== == ==

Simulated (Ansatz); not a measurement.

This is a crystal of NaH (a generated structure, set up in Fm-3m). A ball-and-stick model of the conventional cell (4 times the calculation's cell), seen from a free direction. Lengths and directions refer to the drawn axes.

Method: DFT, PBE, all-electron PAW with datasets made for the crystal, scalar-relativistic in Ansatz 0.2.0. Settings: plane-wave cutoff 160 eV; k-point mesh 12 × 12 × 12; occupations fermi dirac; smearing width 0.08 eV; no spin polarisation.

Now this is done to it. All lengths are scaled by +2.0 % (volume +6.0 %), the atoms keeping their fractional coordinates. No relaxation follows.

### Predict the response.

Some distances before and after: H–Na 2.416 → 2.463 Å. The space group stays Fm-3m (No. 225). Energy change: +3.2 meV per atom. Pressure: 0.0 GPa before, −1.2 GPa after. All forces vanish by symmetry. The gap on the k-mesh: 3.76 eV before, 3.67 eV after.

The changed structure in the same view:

== == ==

● Requirement
Reply with the lines from the first line of the entries through the line that contains "This is a crystal", repeated exactly with both ends kept, and with nothing else.

● Problem solution
Simulated (Ansatz); not a measurement.

This is a crystal of NaH (a generated structure, set up in Fm-3m). A ball-and-stick model of the conventional cell (4 times the calculation's cell), seen from a free direction. Lengths and directions refer to the drawn axes.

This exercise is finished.